────────────────
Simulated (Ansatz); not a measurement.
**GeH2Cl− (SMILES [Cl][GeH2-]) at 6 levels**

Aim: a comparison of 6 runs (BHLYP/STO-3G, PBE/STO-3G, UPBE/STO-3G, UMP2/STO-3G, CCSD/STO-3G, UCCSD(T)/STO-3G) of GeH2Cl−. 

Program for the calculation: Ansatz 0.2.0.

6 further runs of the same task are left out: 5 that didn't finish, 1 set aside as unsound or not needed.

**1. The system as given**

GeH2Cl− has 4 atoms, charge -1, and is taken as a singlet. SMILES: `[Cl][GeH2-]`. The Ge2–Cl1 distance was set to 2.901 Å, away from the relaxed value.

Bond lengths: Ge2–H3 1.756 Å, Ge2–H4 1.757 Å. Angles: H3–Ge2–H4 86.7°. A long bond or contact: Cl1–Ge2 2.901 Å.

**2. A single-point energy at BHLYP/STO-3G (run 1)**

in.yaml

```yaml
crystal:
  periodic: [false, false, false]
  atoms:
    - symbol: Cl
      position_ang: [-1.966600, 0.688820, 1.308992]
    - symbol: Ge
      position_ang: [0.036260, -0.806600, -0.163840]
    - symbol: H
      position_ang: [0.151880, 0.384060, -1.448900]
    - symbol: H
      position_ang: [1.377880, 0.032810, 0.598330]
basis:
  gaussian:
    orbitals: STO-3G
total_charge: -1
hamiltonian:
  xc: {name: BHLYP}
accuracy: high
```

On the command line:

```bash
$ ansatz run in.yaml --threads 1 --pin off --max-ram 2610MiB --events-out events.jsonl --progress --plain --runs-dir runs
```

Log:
────────────────

_Assigned task_
Only one stretch of the entries above is wanted: the lines from the one containing "GeH2Cl− has 4" through the one containing "On the command". Please reproduce it exactly.

_Exercise output_
GeH2Cl− has 4 atoms, charge -1, and is taken as a singlet. SMILES: `[Cl][GeH2-]`. The Ge2–Cl1 distance was set to 2.901 Å, away from the relaxed value.

Bond lengths: Ge2–H3 1.756 Å, Ge2–H4 1.757 Å. Angles: H3–Ge2–H4 86.7°. A long bond or contact: Cl1–Ge2 2.901 Å.

**2. A single-point energy at BHLYP/STO-3G (run 1)**

in.yaml

```yaml
crystal:
  periodic: [false, false, false]
  atoms:
    - symbol: Cl
      position_ang: [-1.966600, 0.688820, 1.308992]
    - symbol: Ge
      position_ang: [0.036260, -0.806600, -0.163840]
    - symbol: H
      position_ang: [0.151880, 0.384060, -1.448900]
    - symbol: H
      position_ang: [1.377880, 0.032810, 0.598330]
basis:
  gaussian:
    orbitals: STO-3G
total_charge: -1
hamiltonian:
  xc: {name: BHLYP}
accuracy: high
```

On the command line:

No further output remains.